* [EXERCISE]
Write out exactly what each line says, starting with the first line below and ending on the one with "0.22 | 8.23 |".

※ ※ ※

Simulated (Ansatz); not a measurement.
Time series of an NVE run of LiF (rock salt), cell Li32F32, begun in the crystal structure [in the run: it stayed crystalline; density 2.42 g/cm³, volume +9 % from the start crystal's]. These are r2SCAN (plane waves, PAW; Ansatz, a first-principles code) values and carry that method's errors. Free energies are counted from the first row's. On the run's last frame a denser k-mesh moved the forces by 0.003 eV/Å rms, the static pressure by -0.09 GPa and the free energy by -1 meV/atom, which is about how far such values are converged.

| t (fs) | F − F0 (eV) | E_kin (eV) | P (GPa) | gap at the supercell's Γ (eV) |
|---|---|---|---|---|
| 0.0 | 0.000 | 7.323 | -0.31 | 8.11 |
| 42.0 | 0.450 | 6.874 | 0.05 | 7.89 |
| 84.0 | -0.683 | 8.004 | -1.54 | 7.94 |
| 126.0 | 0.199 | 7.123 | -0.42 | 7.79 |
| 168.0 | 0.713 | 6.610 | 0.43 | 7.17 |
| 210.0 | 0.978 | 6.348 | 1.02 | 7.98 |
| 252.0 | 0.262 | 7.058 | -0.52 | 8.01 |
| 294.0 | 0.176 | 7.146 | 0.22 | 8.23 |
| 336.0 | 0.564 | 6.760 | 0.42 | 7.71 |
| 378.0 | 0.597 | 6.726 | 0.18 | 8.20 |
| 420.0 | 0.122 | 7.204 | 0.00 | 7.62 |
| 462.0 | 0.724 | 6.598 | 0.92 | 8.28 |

※ ※ ※

* [WRITTEN RESPONSE]
Simulated (Ansatz); not a measurement.
Time series of an NVE run of LiF (rock salt), cell Li32F32, begun in the crystal structure [in the run: it stayed crystalline; density 2.42 g/cm³, volume +9 % from the start crystal's]. These are r2SCAN (plane waves, PAW; Ansatz, a first-principles code) values and carry that method's errors. Free energies are counted from the first row's. On the run's last frame a denser k-mesh moved the forces by 0.003 eV/Å rms, the static pressure by -0.09 GPa and the free energy by -1 meV/atom, which is about how far such values are converged.

| t (fs) | F − F0 (eV) | E_kin (eV) | P (GPa) | gap at the supercell's Γ (eV) |
|---|---|---|---|---|
| 0.0 | 0.000 | 7.323 | -0.31 | 8.11 |
| 42.0 | 0.450 | 6.874 | 0.05 | 7.89 |
| 84.0 | -0.683 | 8.004 | -1.54 | 7.94 |
| 126.0 | 0.199 | 7.123 | -0.42 | 7.79 |
| 168.0 | 0.713 | 6.610 | 0.43 | 7.17 |
| 210.0 | 0.978 | 6.348 | 1.02 | 7.98 |
| 252.0 | 0.262 | 7.058 | -0.52 | 8.01 |
| 294.0 | 0.176 | 7.146 | 0.22 | 8.23 |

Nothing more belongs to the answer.